=== WORK INSTRUCTION ===
In the material below, the required lines run from the one containing "B. (parallel moments" through the one containing "Task: Which placement". Copy those lines exactly, ends included, and nothing else.

=== EXCERPTED DATA ===
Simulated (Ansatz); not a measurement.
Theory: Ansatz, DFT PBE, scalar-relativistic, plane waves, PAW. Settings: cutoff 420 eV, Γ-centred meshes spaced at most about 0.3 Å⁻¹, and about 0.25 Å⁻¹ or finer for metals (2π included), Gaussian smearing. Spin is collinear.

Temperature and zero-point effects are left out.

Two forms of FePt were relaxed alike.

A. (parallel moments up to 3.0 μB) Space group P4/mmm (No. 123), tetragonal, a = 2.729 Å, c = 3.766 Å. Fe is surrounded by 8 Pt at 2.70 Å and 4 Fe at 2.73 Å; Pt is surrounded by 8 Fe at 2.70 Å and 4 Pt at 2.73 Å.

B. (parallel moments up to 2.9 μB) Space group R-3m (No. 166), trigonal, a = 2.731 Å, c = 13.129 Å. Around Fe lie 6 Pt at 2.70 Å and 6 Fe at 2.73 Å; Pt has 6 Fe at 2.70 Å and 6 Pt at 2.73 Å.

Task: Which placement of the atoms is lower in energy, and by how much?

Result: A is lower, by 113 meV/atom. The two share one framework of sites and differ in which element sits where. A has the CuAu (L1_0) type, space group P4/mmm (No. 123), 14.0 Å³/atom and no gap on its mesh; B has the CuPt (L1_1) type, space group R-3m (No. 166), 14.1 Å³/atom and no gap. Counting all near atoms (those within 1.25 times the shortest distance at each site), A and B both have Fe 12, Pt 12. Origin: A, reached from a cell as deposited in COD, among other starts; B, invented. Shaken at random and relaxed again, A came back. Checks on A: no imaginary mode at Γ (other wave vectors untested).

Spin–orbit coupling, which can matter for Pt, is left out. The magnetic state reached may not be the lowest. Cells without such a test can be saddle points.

=== ANSWER BOX ===
B. (parallel moments up to 2.9 μB) Space group R-3m (No. 166), trigonal, a = 2.731 Å, c = 13.129 Å. Around Fe lie 6 Pt at 2.70 Å and 6 Fe at 2.73 Å; Pt has 6 Fe at 2.70 Å and 6 Pt at 2.73 Å.

Task: Which placement of the atoms is lower in energy, and by how much?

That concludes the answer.